→ **The data**
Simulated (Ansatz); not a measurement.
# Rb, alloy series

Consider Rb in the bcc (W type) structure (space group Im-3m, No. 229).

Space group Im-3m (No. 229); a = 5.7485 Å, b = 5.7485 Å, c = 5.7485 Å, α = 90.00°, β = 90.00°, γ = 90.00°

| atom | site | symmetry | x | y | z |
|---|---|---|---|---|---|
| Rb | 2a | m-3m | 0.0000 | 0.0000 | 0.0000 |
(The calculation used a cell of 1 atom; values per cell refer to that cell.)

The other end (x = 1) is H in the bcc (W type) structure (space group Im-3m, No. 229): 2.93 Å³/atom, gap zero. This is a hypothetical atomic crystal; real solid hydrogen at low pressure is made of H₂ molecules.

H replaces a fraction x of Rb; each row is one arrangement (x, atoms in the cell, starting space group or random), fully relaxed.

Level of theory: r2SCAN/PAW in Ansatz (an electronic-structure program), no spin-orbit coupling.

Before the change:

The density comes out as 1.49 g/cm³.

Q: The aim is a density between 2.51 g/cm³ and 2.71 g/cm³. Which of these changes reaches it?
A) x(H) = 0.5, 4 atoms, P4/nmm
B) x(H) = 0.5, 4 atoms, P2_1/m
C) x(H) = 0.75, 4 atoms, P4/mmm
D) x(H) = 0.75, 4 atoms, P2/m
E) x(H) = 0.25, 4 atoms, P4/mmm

→ **Assigned task**
Lines from the start of the material above through the line containing "D) x(H) = 0.75, 4 atoms, P2/m" are to be duplicated exactly, and only those.

→ **Exercise solution**
Simulated (Ansatz); not a measurement.
# Rb, alloy series

Consider Rb in the bcc (W type) structure (space group Im-3m, No. 229).

Space group Im-3m (No. 229); a = 5.7485 Å, b = 5.7485 Å, c = 5.7485 Å, α = 90.00°, β = 90.00°, γ = 90.00°

| atom | site | symmetry | x | y | z |
|---|---|---|---|---|---|
| Rb | 2a | m-3m | 0.0000 | 0.0000 | 0.0000 |
(The calculation used a cell of 1 atom; values per cell refer to that cell.)

The other end (x = 1) is H in the bcc (W type) structure (space group Im-3m, No. 229): 2.93 Å³/atom, gap zero. This is a hypothetical atomic crystal; real solid hydrogen at low pressure is made of H₂ molecules.

H replaces a fraction x of Rb; each row is one arrangement (x, atoms in the cell, starting space group or random), fully relaxed.

Level of theory: r2SCAN/PAW in Ansatz (an electronic-structure program), no spin-orbit coupling.

Before the change:

The density comes out as 1.49 g/cm³.

Q: The aim is a density between 2.51 g/cm³ and 2.71 g/cm³. Which of these changes reaches it?
A) x(H) = 0.5, 4 atoms, P4/nmm
B) x(H) = 0.5, 4 atoms, P2_1/m
C) x(H) = 0.75, 4 atoms, P4/mmm
D) x(H) = 0.75, 4 atoms, P2/m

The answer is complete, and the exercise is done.